▶ Given records
****

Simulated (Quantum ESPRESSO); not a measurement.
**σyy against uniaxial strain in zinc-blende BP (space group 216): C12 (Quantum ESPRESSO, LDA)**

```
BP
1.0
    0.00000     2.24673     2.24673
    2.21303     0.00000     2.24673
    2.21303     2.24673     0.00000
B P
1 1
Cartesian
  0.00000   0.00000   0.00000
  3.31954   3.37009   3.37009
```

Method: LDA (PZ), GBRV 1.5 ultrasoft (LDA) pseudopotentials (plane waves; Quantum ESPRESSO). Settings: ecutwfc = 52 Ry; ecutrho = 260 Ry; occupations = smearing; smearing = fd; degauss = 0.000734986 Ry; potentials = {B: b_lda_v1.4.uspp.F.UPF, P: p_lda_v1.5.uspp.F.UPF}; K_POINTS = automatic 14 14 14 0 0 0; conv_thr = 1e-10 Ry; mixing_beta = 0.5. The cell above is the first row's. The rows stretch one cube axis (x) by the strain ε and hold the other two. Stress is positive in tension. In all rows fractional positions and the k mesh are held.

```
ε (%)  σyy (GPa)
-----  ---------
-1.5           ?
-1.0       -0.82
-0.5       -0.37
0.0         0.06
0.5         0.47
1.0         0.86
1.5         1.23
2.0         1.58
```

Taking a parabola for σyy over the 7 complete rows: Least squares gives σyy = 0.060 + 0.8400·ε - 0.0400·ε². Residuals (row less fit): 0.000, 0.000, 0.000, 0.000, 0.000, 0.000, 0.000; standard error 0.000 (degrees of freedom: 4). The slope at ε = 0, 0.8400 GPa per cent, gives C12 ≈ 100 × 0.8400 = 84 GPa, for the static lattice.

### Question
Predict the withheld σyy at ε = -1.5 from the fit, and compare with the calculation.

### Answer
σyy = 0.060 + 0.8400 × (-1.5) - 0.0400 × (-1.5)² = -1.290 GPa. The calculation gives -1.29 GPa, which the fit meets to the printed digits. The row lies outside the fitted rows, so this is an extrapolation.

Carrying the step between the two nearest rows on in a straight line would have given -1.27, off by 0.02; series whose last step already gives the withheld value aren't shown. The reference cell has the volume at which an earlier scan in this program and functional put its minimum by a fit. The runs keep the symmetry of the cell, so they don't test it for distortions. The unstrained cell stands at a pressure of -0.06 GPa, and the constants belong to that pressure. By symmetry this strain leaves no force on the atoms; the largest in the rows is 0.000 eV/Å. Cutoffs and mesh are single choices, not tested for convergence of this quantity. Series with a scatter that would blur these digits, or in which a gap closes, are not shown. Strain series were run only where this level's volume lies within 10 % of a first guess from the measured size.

****

▶ Requirement
Going back to the entries above, set down exactly the lines that begin at the one with "Predict the withheld" and end at the one with "σyy = 0.060 + 0.8400 ×", both included, and nothing else.

▶ Worked solution
Predict the withheld σyy at ε = -1.5 from the fit, and compare with the calculation.

### Answer
σyy = 0.060 + 0.8400 × (-1.5) - 0.0400 × (-1.5)² = -1.290 GPa. The calculation gives -1.29 GPa, which the fit meets to the printed digits. The row lies outside the fitted rows, so this is an extrapolation.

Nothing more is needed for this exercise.